>>>>>
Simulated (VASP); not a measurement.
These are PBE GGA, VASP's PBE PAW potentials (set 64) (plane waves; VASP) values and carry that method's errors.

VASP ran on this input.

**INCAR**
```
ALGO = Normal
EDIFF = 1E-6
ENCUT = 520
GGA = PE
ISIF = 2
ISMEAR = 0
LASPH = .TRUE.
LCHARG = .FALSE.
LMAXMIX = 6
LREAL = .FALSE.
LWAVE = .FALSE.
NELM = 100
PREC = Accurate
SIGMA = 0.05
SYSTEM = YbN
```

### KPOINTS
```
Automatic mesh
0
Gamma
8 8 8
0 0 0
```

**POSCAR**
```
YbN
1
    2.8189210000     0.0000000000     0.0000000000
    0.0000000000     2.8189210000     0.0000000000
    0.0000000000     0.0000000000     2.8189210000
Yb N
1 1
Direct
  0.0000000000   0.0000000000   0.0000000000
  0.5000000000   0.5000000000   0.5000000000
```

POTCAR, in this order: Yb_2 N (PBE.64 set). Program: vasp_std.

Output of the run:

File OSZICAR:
<<<<<

Reproduce the lines of the records exactly, from the first one through the line that contains "Output of the".

Simulated (VASP); not a measurement.
These are PBE GGA, VASP's PBE PAW potentials (set 64) (plane waves; VASP) values and carry that method's errors.

VASP ran on this input.

**INCAR**
```
ALGO = Normal
EDIFF = 1E-6
ENCUT = 520
GGA = PE
ISIF = 2
ISMEAR = 0
LASPH = .TRUE.
LCHARG = .FALSE.
LMAXMIX = 6
LREAL = .FALSE.
LWAVE = .FALSE.
NELM = 100
PREC = Accurate
SIGMA = 0.05
SYSTEM = YbN
```

### KPOINTS
```
Automatic mesh
0
Gamma
8 8 8
0 0 0
```

**POSCAR**
```
YbN
1
    2.8189210000     0.0000000000     0.0000000000
    0.0000000000     2.8189210000     0.0000000000
    0.0000000000     0.0000000000     2.8189210000
Yb N
1 1
Direct
  0.0000000000   0.0000000000   0.0000000000
  0.5000000000   0.5000000000   0.5000000000
```

POTCAR, in this order: Yb_2 N (PBE.64 set). Program: vasp_std.

Output of the run:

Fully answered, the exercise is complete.